§ Available data
• • • •
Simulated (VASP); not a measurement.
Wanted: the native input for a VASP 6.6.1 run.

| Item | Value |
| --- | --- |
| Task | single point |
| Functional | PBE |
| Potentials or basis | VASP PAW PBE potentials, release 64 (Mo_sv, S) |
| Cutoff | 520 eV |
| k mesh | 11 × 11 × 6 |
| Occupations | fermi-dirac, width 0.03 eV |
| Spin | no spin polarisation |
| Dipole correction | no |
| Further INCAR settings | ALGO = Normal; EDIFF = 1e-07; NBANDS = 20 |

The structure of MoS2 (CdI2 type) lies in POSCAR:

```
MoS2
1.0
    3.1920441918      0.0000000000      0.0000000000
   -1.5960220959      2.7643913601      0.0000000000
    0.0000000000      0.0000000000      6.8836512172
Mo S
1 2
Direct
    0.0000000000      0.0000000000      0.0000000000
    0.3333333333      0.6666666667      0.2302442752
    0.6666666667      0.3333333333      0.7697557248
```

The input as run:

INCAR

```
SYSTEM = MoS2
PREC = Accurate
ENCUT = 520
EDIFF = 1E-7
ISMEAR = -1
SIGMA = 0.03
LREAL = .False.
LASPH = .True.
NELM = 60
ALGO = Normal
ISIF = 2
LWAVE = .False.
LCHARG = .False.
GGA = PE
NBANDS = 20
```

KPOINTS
• • • •

§ Brief
Transcribe all of the material above with complete accuracy.

§ Written reply
Simulated (VASP); not a measurement.
Wanted: the native input for a VASP 6.6.1 run.

| Item | Value |
| --- | --- |
| Task | single point |
| Functional | PBE |
| Potentials or basis | VASP PAW PBE potentials, release 64 (Mo_sv, S) |
| Cutoff | 520 eV |
| k mesh | 11 × 11 × 6 |
| Occupations | fermi-dirac, width 0.03 eV |
| Spin | no spin polarisation |
| Dipole correction | no |
| Further INCAR settings | ALGO = Normal; EDIFF = 1e-07; NBANDS = 20 |

The structure of MoS2 (CdI2 type) lies in POSCAR:

```
MoS2
1.0
    3.1920441918      0.0000000000      0.0000000000
   -1.5960220959      2.7643913601      0.0000000000
    0.0000000000      0.0000000000      6.8836512172
Mo S
1 2
Direct
    0.0000000000      0.0000000000      0.0000000000
    0.3333333333      0.6666666667      0.2302442752
    0.6666666667      0.3333333333      0.7697557248
```

The input as run:

INCAR

```
SYSTEM = MoS2
PREC = Accurate
ENCUT = 520
EDIFF = 1E-7
ISMEAR = -1
SIGMA = 0.03
LREAL = .False.
LASPH = .True.
NELM = 60
ALGO = Normal
ISIF = 2
LWAVE = .False.
LCHARG = .False.
GGA = PE
NBANDS = 20
```

KPOINTS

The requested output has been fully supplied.